***

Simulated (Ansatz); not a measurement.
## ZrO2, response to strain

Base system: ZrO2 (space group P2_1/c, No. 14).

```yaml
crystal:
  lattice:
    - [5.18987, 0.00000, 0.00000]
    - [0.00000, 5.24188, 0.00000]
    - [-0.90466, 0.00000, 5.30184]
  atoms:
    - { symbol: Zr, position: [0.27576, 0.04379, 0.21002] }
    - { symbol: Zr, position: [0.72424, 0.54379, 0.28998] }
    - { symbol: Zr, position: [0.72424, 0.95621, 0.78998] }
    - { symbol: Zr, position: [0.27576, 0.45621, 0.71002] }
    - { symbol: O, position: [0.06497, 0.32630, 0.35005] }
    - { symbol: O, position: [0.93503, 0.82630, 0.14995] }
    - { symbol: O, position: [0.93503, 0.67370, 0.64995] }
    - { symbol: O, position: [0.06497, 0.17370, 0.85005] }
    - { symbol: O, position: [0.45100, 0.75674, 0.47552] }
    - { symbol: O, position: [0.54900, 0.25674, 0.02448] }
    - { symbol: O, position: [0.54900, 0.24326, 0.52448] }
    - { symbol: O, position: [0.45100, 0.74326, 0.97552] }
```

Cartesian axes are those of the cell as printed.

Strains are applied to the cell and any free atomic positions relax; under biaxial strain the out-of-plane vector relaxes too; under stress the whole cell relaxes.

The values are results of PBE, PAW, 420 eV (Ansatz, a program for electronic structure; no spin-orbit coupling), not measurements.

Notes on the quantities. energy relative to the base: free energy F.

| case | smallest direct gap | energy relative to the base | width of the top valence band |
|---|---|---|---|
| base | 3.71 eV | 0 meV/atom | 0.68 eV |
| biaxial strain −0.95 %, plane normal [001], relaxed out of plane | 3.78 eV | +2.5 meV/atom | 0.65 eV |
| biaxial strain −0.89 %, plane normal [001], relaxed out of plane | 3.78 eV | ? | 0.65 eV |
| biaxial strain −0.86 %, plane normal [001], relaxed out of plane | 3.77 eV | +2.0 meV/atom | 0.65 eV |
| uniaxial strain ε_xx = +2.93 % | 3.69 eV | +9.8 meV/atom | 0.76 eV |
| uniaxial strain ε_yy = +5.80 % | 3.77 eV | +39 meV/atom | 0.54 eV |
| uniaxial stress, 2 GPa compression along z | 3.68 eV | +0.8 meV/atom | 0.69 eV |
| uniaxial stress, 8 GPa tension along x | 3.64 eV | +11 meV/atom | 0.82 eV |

***

> Work item:
Set down, exactly as they stand above, the lines starting with the line with "meV/atom | 0.54 eV |" and going on through the line with "meV/atom | 0.69 eV |", and no others.

> Response box:
| uniaxial strain ε_yy = +5.80 % | 3.77 eV | +39 meV/atom | 0.54 eV |
| uniaxial stress, 2 GPa compression along z | 3.68 eV | +0.8 meV/atom | 0.69 eV |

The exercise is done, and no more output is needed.